-- Work request --
Repeat only the lines running from the beginning of the material through the line that contains "### Are A and".

Start of Excerpted records

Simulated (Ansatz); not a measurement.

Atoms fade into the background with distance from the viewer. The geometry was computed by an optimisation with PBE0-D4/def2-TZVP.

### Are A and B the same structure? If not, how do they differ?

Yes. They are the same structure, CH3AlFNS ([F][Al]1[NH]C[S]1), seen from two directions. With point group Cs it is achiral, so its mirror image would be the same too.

End of Excerpted records

-- Answer area --
Simulated (Ansatz); not a measurement.

Atoms fade into the background with distance from the viewer. The geometry was computed by an optimisation with PBE0-D4/def2-TZVP.

### Are A and B the same structure? If not, how do they differ?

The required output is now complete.